> Required action
Would you print the whole listing again, word for word?

> Extracted entries
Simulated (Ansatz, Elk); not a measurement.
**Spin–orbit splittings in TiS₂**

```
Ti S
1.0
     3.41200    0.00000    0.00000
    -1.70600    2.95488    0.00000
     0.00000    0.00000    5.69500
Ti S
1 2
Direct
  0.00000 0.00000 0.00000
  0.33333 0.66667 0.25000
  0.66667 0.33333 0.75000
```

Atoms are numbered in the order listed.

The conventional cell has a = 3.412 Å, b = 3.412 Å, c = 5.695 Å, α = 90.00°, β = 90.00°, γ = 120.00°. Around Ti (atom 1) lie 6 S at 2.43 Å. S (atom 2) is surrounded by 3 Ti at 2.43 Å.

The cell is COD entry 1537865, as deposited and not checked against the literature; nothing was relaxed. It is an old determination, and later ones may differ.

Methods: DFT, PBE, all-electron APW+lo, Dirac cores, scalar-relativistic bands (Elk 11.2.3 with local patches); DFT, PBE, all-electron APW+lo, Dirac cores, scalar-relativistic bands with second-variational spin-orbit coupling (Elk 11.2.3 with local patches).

> Task response
Simulated (Ansatz, Elk); not a measurement.
**Spin–orbit splittings in TiS₂**

```
Ti S
1.0
     3.41200    0.00000    0.00000
    -1.70600    2.95488    0.00000
     0.00000    0.00000    5.69500
Ti S
1 2
Direct
  0.00000 0.00000 0.00000
  0.33333 0.66667 0.25000
  0.66667 0.33333 0.75000
```

Atoms are numbered in the order listed.

The conventional cell has a = 3.412 Å, b = 3.412 Å, c = 5.695 Å, α = 90.00°, β = 90.00°, γ = 120.00°. Around Ti (atom 1) lie 6 S at 2.43 Å. S (atom 2) is surrounded by 3 Ti at 2.43 Å.

The cell is COD entry 1537865, as deposited and not checked against the literature; nothing was relaxed. It is an old determination, and later ones may differ.

Methods: DFT, PBE, all-electron APW+lo, Dirac cores, scalar-relativistic bands (Elk 11.2.3 with local patches); DFT, PBE, all-electron APW+lo, Dirac cores, scalar-relativistic bands with second-variational spin-orbit coupling (Elk 11.2.3 with local patches).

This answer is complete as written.